Information supplied START

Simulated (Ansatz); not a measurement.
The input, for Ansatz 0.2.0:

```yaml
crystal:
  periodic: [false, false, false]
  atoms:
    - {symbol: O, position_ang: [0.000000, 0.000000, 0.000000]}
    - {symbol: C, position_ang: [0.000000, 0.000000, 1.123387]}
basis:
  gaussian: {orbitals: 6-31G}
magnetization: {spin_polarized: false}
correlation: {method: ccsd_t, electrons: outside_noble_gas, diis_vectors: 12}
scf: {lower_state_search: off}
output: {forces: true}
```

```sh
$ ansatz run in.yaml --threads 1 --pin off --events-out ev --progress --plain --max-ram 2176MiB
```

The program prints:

Information supplied END

* Work task:
Print out the records exactly as they were entered.

* Exercise output:
Simulated (Ansatz); not a measurement.
The input, for Ansatz 0.2.0:

```yaml
crystal:
  periodic: [false, false, false]
  atoms:
    - {symbol: O, position_ang: [0.000000, 0.000000, 0.000000]}
    - {symbol: C, position_ang: [0.000000, 0.000000, 1.123387]}
basis:
  gaussian: {orbitals: 6-31G}
magnetization: {spin_polarized: false}
correlation: {method: ccsd_t, electrons: outside_noble_gas, diis_vectors: 12}
scf: {lower_state_search: off}
output: {forces: true}
```

```sh
$ ansatz run in.yaml --threads 1 --pin off --events-out ev --progress --plain --max-ram 2176MiB
```

The program prints:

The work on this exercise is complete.